* **Data provided**
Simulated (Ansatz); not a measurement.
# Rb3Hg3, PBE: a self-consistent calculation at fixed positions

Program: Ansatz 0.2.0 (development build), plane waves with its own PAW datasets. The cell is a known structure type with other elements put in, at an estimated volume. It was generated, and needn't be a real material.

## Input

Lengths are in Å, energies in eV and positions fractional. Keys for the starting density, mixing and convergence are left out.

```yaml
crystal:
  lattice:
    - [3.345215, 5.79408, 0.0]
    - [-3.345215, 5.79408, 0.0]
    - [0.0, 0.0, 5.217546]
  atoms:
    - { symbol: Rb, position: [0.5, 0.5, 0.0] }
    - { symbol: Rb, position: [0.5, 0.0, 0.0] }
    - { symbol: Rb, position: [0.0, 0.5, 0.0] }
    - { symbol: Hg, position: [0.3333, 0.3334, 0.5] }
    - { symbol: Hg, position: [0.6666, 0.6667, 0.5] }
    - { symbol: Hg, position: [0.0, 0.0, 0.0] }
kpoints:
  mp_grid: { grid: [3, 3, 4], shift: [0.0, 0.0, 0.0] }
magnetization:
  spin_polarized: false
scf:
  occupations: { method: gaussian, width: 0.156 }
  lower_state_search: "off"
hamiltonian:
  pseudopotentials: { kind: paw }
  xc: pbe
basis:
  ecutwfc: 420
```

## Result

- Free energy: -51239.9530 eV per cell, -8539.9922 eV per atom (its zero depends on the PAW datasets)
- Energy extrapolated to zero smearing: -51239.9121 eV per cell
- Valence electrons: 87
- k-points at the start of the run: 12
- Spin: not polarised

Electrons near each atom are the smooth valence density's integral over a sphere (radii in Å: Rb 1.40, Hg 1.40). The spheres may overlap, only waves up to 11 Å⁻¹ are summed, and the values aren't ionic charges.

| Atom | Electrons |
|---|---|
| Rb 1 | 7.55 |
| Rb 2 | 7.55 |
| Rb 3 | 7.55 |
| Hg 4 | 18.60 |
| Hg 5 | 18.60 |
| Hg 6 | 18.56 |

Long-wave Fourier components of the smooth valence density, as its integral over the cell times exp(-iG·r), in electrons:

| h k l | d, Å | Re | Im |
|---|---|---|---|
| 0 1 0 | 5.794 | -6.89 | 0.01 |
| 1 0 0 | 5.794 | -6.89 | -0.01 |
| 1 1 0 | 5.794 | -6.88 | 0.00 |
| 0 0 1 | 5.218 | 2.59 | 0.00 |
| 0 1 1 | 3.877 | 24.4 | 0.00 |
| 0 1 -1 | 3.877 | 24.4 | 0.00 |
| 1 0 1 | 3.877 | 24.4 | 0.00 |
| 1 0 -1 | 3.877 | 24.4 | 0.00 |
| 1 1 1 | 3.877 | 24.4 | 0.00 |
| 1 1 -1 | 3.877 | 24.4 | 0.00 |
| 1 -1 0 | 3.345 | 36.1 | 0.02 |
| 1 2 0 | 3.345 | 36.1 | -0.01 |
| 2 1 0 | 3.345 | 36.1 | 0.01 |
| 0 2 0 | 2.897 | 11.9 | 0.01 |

* **Work item**
In the data above, find the line that contains "36.1 | 0.02 |" and the line that contains "36.1 | 0.01 |". Repeat exactly those lines and every line between them, and only those.

* **Answer section**
| 1 -1 0 | 3.345 | 36.1 | 0.02 |
| 1 2 0 | 3.345 | 36.1 | -0.01 |
| 2 1 0 | 3.345 | 36.1 | 0.01 |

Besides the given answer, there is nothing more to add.